### Action item
Please print only the top portion of the entries below, ending with the line that contains "Cell and atoms are relaxed at each pressure.", exactly as written.

### Information provided
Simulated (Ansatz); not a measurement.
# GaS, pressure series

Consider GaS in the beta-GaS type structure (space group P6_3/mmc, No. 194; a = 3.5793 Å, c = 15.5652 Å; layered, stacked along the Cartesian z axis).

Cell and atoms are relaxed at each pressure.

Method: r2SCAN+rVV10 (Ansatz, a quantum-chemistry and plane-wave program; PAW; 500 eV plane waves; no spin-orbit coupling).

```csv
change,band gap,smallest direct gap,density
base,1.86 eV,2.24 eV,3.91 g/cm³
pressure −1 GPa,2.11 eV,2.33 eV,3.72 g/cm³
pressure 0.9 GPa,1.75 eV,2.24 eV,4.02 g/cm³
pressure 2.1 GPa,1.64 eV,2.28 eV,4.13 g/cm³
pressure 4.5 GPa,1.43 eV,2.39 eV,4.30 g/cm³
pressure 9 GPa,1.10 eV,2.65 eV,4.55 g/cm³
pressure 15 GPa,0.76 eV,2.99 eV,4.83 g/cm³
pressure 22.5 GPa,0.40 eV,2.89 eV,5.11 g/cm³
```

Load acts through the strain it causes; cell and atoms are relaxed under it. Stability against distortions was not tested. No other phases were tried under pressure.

### Result
Simulated (Ansatz); not a measurement.
# GaS, pressure series

Consider GaS in the beta-GaS type structure (space group P6_3/mmc, No. 194; a = 3.5793 Å, c = 15.5652 Å; layered, stacked along the Cartesian z axis).

Cell and atoms are relaxed at each pressure.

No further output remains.